[INFORMATION GIVEN]
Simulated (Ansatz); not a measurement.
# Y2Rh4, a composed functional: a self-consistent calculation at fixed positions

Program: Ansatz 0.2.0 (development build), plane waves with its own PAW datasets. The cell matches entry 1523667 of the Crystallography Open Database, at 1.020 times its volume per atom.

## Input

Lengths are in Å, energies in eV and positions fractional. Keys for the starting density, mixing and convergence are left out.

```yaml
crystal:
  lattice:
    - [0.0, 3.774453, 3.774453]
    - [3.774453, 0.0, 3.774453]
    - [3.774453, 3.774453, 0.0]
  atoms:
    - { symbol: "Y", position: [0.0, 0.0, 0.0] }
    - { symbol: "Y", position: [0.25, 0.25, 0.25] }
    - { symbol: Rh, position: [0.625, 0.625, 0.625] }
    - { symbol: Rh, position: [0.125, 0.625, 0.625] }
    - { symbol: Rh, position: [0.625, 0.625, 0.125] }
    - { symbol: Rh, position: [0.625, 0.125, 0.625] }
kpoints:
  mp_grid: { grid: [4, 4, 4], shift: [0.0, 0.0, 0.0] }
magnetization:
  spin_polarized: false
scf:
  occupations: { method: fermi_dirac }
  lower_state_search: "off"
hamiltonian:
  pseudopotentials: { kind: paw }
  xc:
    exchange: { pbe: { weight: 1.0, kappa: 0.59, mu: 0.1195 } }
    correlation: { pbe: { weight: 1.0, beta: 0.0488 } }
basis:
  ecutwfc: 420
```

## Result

[ACTIVITY] Would you please give all of the entries above once more, exactly as they are?

[WRITTEN REPLY]
Simulated (Ansatz); not a measurement.
# Y2Rh4, a composed functional: a self-consistent calculation at fixed positions

Program: Ansatz 0.2.0 (development build), plane waves with its own PAW datasets. The cell matches entry 1523667 of the Crystallography Open Database, at 1.020 times its volume per atom.

## Input

Lengths are in Å, energies in eV and positions fractional. Keys for the starting density, mixing and convergence are left out.

```yaml
crystal:
  lattice:
    - [0.0, 3.774453, 3.774453]
    - [3.774453, 0.0, 3.774453]
    - [3.774453, 3.774453, 0.0]
  atoms:
    - { symbol: "Y", position: [0.0, 0.0, 0.0] }
    - { symbol: "Y", position: [0.25, 0.25, 0.25] }
    - { symbol: Rh, position: [0.625, 0.625, 0.625] }
    - { symbol: Rh, position: [0.125, 0.625, 0.625] }
    - { symbol: Rh, position: [0.625, 0.625, 0.125] }
    - { symbol: Rh, position: [0.625, 0.125, 0.625] }
kpoints:
  mp_grid: { grid: [4, 4, 4], shift: [0.0, 0.0, 0.0] }
magnetization:
  spin_polarized: false
scf:
  occupations: { method: fermi_dirac }
  lower_state_search: "off"
hamiltonian:
  pseudopotentials: { kind: paw }
  xc:
    exchange: { pbe: { weight: 1.0, kappa: 0.59, mu: 0.1195 } }
    correlation: { pbe: { weight: 1.0, beta: 0.0488 } }
basis:
  ecutwfc: 420
```

## Result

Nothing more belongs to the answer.